| Data records |
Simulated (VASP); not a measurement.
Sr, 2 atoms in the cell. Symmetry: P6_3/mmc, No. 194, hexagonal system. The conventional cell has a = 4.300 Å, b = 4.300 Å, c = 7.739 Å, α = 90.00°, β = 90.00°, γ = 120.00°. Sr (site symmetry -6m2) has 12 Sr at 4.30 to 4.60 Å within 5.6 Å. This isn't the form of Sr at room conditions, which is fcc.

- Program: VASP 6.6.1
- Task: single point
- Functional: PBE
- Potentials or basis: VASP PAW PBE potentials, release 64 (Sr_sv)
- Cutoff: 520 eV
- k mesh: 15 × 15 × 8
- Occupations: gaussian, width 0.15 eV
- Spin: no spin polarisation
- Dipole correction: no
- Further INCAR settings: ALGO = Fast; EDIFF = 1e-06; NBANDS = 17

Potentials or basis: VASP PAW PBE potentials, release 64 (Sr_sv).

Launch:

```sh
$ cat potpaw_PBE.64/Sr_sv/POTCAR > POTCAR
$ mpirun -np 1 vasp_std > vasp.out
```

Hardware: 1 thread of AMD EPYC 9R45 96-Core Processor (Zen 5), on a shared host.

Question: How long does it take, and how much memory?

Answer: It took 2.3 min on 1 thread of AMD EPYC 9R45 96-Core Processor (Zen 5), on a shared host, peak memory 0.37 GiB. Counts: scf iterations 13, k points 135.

| Assigned task |
Reproduce only this range: the first line of the data above through the line with "- Functional: PBE", both included, exactly as written.

| Reply |
Simulated (VASP); not a measurement.
Sr, 2 atoms in the cell. Symmetry: P6_3/mmc, No. 194, hexagonal system. The conventional cell has a = 4.300 Å, b = 4.300 Å, c = 7.739 Å, α = 90.00°, β = 90.00°, γ = 120.00°. Sr (site symmetry -6m2) has 12 Sr at 4.30 to 4.60 Å within 5.6 Å. This isn't the form of Sr at room conditions, which is fcc.

- Program: VASP 6.6.1
- Task: single point
- Functional: PBE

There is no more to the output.